◆ REQUIRED ACTION:
Output every line from the beginning of the records through the line that contains "TiZn₂O₄ in the", exactly as it appears.

◆ EXCERPTED RECORDS:
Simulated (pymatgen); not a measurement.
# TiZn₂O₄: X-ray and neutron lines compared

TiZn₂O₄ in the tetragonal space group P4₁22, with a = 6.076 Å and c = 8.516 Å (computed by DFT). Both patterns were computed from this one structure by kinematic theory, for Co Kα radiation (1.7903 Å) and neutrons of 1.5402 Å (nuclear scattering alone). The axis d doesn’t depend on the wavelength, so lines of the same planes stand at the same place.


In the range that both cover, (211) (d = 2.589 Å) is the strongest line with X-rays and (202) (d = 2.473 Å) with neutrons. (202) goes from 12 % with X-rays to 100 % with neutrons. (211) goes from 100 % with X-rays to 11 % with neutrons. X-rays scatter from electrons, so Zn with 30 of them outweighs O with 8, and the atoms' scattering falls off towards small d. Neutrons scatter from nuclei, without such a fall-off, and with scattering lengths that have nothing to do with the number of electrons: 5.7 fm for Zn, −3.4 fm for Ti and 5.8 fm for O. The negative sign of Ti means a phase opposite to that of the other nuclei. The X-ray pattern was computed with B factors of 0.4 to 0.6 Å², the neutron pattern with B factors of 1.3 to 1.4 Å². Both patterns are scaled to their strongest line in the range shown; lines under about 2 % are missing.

◆ ANSWER AREA:
Simulated (pymatgen); not a measurement.
# TiZn₂O₄: X-ray and neutron lines compared

TiZn₂O₄ in the tetragonal space group P4₁22, with a = 6.076 Å and c = 8.516 Å (computed by DFT). Both patterns were computed from this one structure by kinematic theory, for Co Kα radiation (1.7903 Å) and neutrons of 1.5402 Å (nuclear scattering alone). The axis d doesn’t depend on the wavelength, so lines of the same planes stand at the same place.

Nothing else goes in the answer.